Data extracts:
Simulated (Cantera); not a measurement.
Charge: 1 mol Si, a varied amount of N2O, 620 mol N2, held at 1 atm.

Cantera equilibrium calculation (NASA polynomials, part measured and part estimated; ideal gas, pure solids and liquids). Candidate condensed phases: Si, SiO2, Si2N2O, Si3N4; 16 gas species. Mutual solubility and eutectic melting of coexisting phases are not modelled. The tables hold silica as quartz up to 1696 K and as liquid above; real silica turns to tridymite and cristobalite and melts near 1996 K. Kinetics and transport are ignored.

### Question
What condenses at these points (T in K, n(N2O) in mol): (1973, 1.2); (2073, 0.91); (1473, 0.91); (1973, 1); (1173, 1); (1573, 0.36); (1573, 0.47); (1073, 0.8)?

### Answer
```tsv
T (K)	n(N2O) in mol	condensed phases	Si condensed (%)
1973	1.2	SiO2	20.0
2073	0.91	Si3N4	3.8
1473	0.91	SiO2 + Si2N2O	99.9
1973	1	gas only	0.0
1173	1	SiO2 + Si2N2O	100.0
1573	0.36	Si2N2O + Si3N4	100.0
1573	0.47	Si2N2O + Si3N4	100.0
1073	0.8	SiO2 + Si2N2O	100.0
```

Work item:
Please copy, word for word, every line from the first line of the records through the line containing "Charge: 1 mol", with both of those lines included and nothing else.

Solution:
Simulated (Cantera); not a measurement.
Charge: 1 mol Si, a varied amount of N2O, 620 mol N2, held at 1 atm.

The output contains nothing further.